————————

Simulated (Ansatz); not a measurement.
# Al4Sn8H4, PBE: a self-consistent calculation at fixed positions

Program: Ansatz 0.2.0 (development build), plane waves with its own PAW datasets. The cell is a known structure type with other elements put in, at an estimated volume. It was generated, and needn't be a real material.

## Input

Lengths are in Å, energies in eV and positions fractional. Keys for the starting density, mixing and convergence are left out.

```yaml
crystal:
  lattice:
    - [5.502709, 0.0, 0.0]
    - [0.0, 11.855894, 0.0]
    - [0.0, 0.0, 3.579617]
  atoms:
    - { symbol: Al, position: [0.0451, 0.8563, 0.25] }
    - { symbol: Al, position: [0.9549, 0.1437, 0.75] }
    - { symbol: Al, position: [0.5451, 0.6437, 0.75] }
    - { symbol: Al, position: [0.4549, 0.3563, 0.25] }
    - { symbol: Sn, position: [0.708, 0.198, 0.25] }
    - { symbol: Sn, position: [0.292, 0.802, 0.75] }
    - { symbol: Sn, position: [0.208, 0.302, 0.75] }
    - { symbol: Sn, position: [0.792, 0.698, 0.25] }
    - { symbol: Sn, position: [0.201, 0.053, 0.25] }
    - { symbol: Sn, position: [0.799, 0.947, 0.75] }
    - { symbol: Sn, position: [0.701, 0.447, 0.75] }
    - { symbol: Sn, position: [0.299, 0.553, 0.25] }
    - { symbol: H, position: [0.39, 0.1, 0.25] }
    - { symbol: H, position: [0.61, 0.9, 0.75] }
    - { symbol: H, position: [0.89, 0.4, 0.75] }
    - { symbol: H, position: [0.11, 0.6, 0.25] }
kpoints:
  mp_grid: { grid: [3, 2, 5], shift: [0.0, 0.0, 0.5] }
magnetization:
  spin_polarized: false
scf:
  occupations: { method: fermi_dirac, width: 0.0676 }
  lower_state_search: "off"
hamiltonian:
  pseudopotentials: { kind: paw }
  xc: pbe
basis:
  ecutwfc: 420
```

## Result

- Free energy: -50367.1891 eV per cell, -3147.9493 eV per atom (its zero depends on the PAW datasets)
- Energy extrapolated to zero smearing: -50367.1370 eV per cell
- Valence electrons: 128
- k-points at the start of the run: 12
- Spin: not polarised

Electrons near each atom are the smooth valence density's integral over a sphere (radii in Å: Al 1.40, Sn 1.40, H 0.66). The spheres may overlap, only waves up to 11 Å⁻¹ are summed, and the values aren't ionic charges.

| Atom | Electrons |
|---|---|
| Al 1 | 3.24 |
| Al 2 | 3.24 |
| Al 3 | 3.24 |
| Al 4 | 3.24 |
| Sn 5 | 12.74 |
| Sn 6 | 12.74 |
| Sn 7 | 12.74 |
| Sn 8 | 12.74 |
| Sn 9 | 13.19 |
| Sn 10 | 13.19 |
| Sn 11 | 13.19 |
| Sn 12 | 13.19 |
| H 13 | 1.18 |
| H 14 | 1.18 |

————————

# Work task
The response should be the listing above, limited to the lines between the one holding "Al 3 | 3.24 |" and the one holding "13 | 1.18 |", inclusive, reproduced exactly.

# Written solution
| Al 3 | 3.24 |
| Al 4 | 3.24 |
| Sn 5 | 12.74 |
| Sn 6 | 12.74 |
| Sn 7 | 12.74 |
| Sn 8 | 12.74 |
| Sn 9 | 13.19 |
| Sn 10 | 13.19 |
| Sn 11 | 13.19 |
| Sn 12 | 13.19 |
| H 13 | 1.18 |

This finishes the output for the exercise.